Give back exactly the lines that run from the beginning of the entries to the line containing "# Cross-check of", both included, and nothing else.

------ Listed records
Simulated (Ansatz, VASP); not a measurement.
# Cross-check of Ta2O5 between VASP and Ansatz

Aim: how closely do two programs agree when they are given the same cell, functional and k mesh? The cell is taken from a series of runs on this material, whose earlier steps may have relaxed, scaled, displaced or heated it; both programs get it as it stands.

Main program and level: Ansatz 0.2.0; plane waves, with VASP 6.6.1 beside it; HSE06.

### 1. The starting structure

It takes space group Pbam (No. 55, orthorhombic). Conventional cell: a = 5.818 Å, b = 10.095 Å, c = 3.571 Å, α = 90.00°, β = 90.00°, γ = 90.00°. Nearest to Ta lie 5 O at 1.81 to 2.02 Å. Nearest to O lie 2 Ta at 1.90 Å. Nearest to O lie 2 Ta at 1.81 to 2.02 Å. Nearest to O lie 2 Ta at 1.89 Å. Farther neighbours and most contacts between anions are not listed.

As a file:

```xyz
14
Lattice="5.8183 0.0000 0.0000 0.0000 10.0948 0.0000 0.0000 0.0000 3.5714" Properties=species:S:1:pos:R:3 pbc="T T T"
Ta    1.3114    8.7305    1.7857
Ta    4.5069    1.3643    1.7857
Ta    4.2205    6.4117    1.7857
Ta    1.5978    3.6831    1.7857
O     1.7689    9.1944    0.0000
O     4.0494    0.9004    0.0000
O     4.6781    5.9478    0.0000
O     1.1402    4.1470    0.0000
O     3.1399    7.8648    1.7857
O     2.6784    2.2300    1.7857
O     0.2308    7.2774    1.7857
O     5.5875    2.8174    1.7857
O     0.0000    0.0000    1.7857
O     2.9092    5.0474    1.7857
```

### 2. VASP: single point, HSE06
------------

[Written response]
Simulated (Ansatz, VASP); not a measurement.
# Cross-check of Ta2O5 between VASP and Ansatz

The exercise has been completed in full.